* WORK ORDER *
Please reproduce the entries that follow, keeping each word intact.

* AVAILABLE DATA *
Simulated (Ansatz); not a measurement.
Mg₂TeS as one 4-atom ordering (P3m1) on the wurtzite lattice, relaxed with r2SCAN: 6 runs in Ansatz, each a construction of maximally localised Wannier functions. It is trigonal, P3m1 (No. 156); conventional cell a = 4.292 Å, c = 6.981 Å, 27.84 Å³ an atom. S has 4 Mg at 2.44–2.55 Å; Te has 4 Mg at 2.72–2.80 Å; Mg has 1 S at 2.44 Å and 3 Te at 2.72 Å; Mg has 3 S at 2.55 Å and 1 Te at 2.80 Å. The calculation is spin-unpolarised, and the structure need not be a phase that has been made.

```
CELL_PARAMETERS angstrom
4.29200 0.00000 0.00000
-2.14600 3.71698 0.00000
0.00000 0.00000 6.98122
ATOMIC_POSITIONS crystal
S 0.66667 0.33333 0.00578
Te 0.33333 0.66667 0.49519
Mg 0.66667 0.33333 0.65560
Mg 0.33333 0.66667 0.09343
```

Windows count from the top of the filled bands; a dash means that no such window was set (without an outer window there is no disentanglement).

* YOUR RESPONSE *
Simulated (Ansatz); not a measurement.
Mg₂TeS as one 4-atom ordering (P3m1) on the wurtzite lattice, relaxed with r2SCAN: 6 runs in Ansatz, each a construction of maximally localised Wannier functions. It is trigonal, P3m1 (No. 156); conventional cell a = 4.292 Å, c = 6.981 Å, 27.84 Å³ an atom. S has 4 Mg at 2.44–2.55 Å; Te has 4 Mg at 2.72–2.80 Å; Mg has 1 S at 2.44 Å and 3 Te at 2.72 Å; Mg has 3 S at 2.55 Å and 1 Te at 2.80 Å. The calculation is spin-unpolarised, and the structure need not be a phase that has been made.

```
CELL_PARAMETERS angstrom
4.29200 0.00000 0.00000
-2.14600 3.71698 0.00000
0.00000 0.00000 6.98122
ATOMIC_POSITIONS crystal
S 0.66667 0.33333 0.00578
Te 0.33333 0.66667 0.49519
Mg 0.66667 0.33333 0.65560
Mg 0.33333 0.66667 0.09343
```

Windows count from the top of the filled bands; a dash means that no such window was set (without an outer window there is no disentanglement).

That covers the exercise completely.